⁂

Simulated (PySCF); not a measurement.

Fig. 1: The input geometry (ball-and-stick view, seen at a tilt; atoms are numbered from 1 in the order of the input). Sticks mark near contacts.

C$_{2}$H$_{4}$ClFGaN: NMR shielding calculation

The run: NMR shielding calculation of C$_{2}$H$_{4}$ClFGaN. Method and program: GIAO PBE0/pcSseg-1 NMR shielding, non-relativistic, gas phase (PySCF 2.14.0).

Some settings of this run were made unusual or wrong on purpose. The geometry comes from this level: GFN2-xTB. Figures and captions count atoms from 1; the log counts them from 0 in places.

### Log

⁂

▸ **Required action**
Repeat the data exactly as it was given above.

▸ **Worked solution**
Simulated (PySCF); not a measurement.

Fig. 1: The input geometry (ball-and-stick view, seen at a tilt; atoms are numbered from 1 in the order of the input). Sticks mark near contacts.

C$_{2}$H$_{4}$ClFGaN: NMR shielding calculation

The run: NMR shielding calculation of C$_{2}$H$_{4}$ClFGaN. Method and program: GIAO PBE0/pcSseg-1 NMR shielding, non-relativistic, gas phase (PySCF 2.14.0).

Some settings of this run were made unusual or wrong on purpose. The geometry comes from this level: GFN2-xTB. Figures and captions count atoms from 1; the log counts them from 0 in places.

### Log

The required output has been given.